===== Listed entries

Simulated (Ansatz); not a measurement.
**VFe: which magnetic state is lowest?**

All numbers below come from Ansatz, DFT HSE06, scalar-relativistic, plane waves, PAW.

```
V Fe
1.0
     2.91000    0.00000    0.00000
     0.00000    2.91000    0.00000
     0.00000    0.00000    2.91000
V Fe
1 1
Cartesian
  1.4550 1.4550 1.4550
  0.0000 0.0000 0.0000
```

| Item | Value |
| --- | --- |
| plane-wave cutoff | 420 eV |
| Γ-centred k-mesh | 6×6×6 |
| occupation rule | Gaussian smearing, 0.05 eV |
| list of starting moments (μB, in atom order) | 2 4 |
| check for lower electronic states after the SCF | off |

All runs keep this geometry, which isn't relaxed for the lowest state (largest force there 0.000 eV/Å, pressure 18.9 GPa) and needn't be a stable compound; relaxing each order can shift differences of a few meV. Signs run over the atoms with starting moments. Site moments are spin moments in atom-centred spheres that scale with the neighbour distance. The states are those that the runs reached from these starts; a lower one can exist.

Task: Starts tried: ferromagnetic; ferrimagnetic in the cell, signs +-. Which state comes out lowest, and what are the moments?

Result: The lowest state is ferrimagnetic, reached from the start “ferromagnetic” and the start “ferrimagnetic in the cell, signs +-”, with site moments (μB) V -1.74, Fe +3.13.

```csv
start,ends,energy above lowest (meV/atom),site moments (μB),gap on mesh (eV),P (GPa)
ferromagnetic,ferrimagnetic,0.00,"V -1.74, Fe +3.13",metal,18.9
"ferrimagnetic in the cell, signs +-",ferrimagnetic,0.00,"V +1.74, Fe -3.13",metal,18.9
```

==========

Activity. Between the first line of the entries above and the line with "SCF | off |", both included, copy every line exactly and nothing outside that range.

Exercise response.
Simulated (Ansatz); not a measurement.
**VFe: which magnetic state is lowest?**

All numbers below come from Ansatz, DFT HSE06, scalar-relativistic, plane waves, PAW.

```
V Fe
1.0
     2.91000    0.00000    0.00000
     0.00000    2.91000    0.00000
     0.00000    0.00000    2.91000
V Fe
1 1
Cartesian
  1.4550 1.4550 1.4550
  0.0000 0.0000 0.0000
```

| Item | Value |
| --- | --- |
| plane-wave cutoff | 420 eV |
| Γ-centred k-mesh | 6×6×6 |
| occupation rule | Gaussian smearing, 0.05 eV |
| list of starting moments (μB, in atom order) | 2 4 |
| check for lower electronic states after the SCF | off |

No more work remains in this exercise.